Data extracts:
■ ■ ■

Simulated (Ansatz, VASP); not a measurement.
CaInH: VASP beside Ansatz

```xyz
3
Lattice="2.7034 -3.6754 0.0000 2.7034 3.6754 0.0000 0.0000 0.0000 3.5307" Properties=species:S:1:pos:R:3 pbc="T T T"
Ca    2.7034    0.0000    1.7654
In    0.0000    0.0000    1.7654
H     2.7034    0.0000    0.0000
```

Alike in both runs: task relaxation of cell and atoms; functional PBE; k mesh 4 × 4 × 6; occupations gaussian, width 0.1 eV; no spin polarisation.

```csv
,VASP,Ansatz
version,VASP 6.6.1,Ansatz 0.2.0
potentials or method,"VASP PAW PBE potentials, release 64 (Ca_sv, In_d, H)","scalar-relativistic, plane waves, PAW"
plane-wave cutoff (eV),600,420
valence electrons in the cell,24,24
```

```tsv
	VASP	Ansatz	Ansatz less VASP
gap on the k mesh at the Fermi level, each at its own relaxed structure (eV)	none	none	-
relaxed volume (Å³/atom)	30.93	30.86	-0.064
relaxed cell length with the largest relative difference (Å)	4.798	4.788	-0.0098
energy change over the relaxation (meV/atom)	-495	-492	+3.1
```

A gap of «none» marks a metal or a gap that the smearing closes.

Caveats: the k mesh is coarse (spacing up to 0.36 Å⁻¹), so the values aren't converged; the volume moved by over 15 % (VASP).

■ ■ ■

Through the line that contains "the smearing closes.", copy the material above exactly, beginning at its first line and including nothing more.

Simulated (Ansatz, VASP); not a measurement.
CaInH: VASP beside Ansatz

```xyz
3
Lattice="2.7034 -3.6754 0.0000 2.7034 3.6754 0.0000 0.0000 0.0000 3.5307" Properties=species:S:1:pos:R:3 pbc="T T T"
Ca    2.7034    0.0000    1.7654
In    0.0000    0.0000    1.7654
H     2.7034    0.0000    0.0000
```

Alike in both runs: task relaxation of cell and atoms; functional PBE; k mesh 4 × 4 × 6; occupations gaussian, width 0.1 eV; no spin polarisation.

```csv
,VASP,Ansatz
version,VASP 6.6.1,Ansatz 0.2.0
potentials or method,"VASP PAW PBE potentials, release 64 (Ca_sv, In_d, H)","scalar-relativistic, plane waves, PAW"
plane-wave cutoff (eV),600,420
valence electrons in the cell,24,24
```

```tsv
	VASP	Ansatz	Ansatz less VASP
gap on the k mesh at the Fermi level, each at its own relaxed structure (eV)	none	none	-
relaxed volume (Å³/atom)	30.93	30.86	-0.064
relaxed cell length with the largest relative difference (Å)	4.798	4.788	-0.0098
energy change over the relaxation (meV/atom)	-495	-492	+3.1
```

A gap of «none» marks a metal or a gap that the smearing closes.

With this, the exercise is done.